▼

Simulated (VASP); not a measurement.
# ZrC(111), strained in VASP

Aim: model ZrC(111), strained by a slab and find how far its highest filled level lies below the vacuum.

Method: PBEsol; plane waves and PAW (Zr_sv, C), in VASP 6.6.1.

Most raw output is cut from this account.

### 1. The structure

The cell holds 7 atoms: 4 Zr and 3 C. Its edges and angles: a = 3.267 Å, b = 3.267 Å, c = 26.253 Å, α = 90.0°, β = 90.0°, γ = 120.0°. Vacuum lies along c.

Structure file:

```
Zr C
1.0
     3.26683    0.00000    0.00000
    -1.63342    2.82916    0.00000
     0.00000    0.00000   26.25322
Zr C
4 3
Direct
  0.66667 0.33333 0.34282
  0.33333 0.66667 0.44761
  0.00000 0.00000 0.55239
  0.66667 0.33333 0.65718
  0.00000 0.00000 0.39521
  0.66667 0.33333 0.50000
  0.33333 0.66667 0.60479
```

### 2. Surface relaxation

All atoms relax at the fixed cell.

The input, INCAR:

▲

Required action
Each record above, in full: retype it verbatim.

Exercise answer
Simulated (VASP); not a measurement.
# ZrC(111), strained in VASP

Aim: model ZrC(111), strained by a slab and find how far its highest filled level lies below the vacuum.

Method: PBEsol; plane waves and PAW (Zr_sv, C), in VASP 6.6.1.

Most raw output is cut from this account.

### 1. The structure

The cell holds 7 atoms: 4 Zr and 3 C. Its edges and angles: a = 3.267 Å, b = 3.267 Å, c = 26.253 Å, α = 90.0°, β = 90.0°, γ = 120.0°. Vacuum lies along c.

Structure file:

```
Zr C
1.0
     3.26683    0.00000    0.00000
    -1.63342    2.82916    0.00000
     0.00000    0.00000   26.25322
Zr C
4 3
Direct
  0.66667 0.33333 0.34282
  0.33333 0.66667 0.44761
  0.00000 0.00000 0.55239
  0.66667 0.33333 0.65718
  0.00000 0.00000 0.39521
  0.66667 0.33333 0.50000
  0.33333 0.66667 0.60479
```

### 2. Surface relaxation

All atoms relax at the fixed cell.

The input, INCAR:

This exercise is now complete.